> **Supplied material**:
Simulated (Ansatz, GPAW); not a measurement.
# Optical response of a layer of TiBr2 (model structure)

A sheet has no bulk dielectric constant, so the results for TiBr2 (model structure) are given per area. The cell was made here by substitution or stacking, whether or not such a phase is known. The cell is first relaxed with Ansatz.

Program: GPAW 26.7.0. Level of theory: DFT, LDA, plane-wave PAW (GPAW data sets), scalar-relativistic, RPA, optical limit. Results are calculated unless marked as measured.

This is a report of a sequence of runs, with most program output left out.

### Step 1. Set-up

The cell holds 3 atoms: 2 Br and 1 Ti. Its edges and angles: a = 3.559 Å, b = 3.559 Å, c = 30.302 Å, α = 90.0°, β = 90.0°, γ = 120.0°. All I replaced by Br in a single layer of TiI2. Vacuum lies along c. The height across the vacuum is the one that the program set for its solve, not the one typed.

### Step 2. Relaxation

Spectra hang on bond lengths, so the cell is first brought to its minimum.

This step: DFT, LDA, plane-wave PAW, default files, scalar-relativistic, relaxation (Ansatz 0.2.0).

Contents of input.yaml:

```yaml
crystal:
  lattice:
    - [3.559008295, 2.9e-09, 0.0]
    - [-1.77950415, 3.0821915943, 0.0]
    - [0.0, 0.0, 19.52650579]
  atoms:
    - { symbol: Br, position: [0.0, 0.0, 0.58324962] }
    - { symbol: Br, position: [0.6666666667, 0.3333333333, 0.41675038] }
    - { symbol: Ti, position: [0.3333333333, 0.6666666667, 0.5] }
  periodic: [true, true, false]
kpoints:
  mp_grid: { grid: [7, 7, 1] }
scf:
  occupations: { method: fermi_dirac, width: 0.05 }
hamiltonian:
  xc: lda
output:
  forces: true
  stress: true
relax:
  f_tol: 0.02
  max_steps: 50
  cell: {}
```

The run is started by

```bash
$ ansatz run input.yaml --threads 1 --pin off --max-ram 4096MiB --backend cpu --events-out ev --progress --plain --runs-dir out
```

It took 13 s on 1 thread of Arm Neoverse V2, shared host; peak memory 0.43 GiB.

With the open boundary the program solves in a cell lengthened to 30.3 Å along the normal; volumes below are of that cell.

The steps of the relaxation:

> **Exercise**:
Word for word, reproduce the listing above from its start up to and including the line that has "### Step 1. Set-up". Give only those lines.

> **Exercise solution**:
Simulated (Ansatz, GPAW); not a measurement.
# Optical response of a layer of TiBr2 (model structure)

A sheet has no bulk dielectric constant, so the results for TiBr2 (model structure) are given per area. The cell was made here by substitution or stacking, whether or not such a phase is known. The cell is first relaxed with Ansatz.

Program: GPAW 26.7.0. Level of theory: DFT, LDA, plane-wave PAW (GPAW data sets), scalar-relativistic, RPA, optical limit. Results are calculated unless marked as measured.

This is a report of a sequence of runs, with most program output left out.

### Step 1. Set-up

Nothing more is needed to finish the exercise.